_Input data_.
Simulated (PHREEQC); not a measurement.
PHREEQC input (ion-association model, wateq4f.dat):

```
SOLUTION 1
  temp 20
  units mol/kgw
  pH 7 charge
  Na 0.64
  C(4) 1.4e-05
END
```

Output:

_Action item_. Word for word, output the records that appear above.

_Exercise solution_.
Simulated (PHREEQC); not a measurement.
PHREEQC input (ion-association model, wateq4f.dat):

```
SOLUTION 1
  temp 20
  units mol/kgw
  pH 7 charge
  Na 0.64
  C(4) 1.4e-05
END
```

Output:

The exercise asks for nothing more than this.